● **EXCERPTED RECORDS**
++++++++++

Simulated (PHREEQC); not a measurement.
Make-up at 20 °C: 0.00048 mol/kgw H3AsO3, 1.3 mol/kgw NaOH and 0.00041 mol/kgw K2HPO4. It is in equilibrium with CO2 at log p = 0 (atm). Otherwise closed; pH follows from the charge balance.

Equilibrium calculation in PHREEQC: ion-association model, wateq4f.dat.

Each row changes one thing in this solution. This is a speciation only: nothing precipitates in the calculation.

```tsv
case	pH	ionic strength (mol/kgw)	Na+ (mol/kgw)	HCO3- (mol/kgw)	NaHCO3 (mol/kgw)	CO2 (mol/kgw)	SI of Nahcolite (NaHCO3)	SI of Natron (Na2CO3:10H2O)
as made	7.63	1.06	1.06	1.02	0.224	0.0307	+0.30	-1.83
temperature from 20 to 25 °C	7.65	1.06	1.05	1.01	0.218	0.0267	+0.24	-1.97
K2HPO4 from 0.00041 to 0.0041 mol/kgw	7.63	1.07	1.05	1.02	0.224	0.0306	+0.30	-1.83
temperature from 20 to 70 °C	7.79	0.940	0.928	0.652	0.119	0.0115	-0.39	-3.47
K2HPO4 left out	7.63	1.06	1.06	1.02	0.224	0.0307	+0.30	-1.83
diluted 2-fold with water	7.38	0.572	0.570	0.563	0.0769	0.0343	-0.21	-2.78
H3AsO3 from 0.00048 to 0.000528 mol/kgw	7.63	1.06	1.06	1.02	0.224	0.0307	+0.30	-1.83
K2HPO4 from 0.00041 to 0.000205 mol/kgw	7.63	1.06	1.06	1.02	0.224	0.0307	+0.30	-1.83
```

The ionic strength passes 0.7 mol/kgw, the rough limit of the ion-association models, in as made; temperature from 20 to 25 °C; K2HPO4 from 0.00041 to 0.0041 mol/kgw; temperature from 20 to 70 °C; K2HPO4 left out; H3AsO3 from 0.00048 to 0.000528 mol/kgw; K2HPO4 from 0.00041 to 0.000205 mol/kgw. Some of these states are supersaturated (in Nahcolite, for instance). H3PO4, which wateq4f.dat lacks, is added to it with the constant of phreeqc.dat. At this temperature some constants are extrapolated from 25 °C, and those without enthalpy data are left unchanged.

++++++++++

● **REQUIREMENT**
Starting from the top of the records and ending at the line that contains "Equilibrium calculation in", repeat each line exactly and return only those lines.

● **REPLY**
Simulated (PHREEQC); not a measurement.
Make-up at 20 °C: 0.00048 mol/kgw H3AsO3, 1.3 mol/kgw NaOH and 0.00041 mol/kgw K2HPO4. It is in equilibrium with CO2 at log p = 0 (atm). Otherwise closed; pH follows from the charge balance.

Equilibrium calculation in PHREEQC: ion-association model, wateq4f.dat.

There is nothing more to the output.